» **Assigned task**
Set down the data that follows again, exactly as written.

» **Information shown**
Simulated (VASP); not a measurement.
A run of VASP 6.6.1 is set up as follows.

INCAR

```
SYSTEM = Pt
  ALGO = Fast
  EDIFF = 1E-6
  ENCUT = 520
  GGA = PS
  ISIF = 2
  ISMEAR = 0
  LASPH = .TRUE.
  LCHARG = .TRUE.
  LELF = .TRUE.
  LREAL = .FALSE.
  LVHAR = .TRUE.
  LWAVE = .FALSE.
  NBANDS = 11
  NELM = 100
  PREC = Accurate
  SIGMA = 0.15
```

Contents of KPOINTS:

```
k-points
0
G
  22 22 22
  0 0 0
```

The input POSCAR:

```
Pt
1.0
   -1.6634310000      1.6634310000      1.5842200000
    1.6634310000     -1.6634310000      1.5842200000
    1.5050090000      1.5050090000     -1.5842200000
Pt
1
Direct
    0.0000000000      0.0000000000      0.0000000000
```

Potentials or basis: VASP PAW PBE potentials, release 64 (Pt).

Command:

» **Task result**
Simulated (VASP); not a measurement.
A run of VASP 6.6.1 is set up as follows.

INCAR

```
SYSTEM = Pt
  ALGO = Fast
  EDIFF = 1E-6
  ENCUT = 520
  GGA = PS
  ISIF = 2
  ISMEAR = 0
  LASPH = .TRUE.
  LCHARG = .TRUE.
  LELF = .TRUE.
  LREAL = .FALSE.
  LVHAR = .TRUE.
  LWAVE = .FALSE.
  NBANDS = 11
  NELM = 100
  PREC = Accurate
  SIGMA = 0.15
```

Contents of KPOINTS:

```
k-points
0
G
  22 22 22
  0 0 0
```

The input POSCAR:

```
Pt
1.0
   -1.6634310000      1.6634310000      1.5842200000
    1.6634310000     -1.6634310000      1.5842200000
    1.5050090000      1.5050090000     -1.5842200000
Pt
1
Direct
    0.0000000000      0.0000000000      0.0000000000
```

Potentials or basis: VASP PAW PBE potentials, release 64 (Pt).

Command:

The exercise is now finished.